(Data provided begins)
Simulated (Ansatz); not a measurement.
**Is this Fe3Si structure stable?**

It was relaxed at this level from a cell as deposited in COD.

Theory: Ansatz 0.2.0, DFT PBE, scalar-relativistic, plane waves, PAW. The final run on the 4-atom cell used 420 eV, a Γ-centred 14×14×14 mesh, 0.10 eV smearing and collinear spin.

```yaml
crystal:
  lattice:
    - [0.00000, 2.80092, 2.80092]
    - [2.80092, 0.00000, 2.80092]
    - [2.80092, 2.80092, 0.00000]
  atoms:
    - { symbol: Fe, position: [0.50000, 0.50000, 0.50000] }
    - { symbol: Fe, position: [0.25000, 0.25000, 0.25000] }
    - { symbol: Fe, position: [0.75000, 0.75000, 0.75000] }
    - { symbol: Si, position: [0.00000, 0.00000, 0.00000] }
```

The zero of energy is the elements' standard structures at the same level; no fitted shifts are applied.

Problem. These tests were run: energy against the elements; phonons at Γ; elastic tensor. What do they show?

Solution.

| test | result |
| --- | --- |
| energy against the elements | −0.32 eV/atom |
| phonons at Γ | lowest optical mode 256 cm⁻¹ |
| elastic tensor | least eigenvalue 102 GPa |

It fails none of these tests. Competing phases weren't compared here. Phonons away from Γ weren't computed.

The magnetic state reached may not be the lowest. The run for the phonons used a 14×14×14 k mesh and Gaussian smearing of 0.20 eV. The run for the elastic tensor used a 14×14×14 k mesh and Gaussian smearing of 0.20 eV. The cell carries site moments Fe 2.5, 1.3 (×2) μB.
(Data provided ends)

Stopping at the line containing "It fails none", please repeat exactly every line from the very start of the entries, that line included, and nothing more.

Written reply:
Simulated (Ansatz); not a measurement.
**Is this Fe3Si structure stable?**

It was relaxed at this level from a cell as deposited in COD.

Theory: Ansatz 0.2.0, DFT PBE, scalar-relativistic, plane waves, PAW. The final run on the 4-atom cell used 420 eV, a Γ-centred 14×14×14 mesh, 0.10 eV smearing and collinear spin.

```yaml
crystal:
  lattice:
    - [0.00000, 2.80092, 2.80092]
    - [2.80092, 0.00000, 2.80092]
    - [2.80092, 2.80092, 0.00000]
  atoms:
    - { symbol: Fe, position: [0.50000, 0.50000, 0.50000] }
    - { symbol: Fe, position: [0.25000, 0.25000, 0.25000] }
    - { symbol: Fe, position: [0.75000, 0.75000, 0.75000] }
    - { symbol: Si, position: [0.00000, 0.00000, 0.00000] }
```

The zero of energy is the elements' standard structures at the same level; no fitted shifts are applied.

Problem. These tests were run: energy against the elements; phonons at Γ; elastic tensor. What do they show?

Solution.

| test | result |
| --- | --- |
| energy against the elements | −0.32 eV/atom |
| phonons at Γ | lowest optical mode 256 cm⁻¹ |
| elastic tensor | least eigenvalue 102 GPa |

It fails none of these tests. Competing phases weren't compared here. Phonons away from Γ weren't computed.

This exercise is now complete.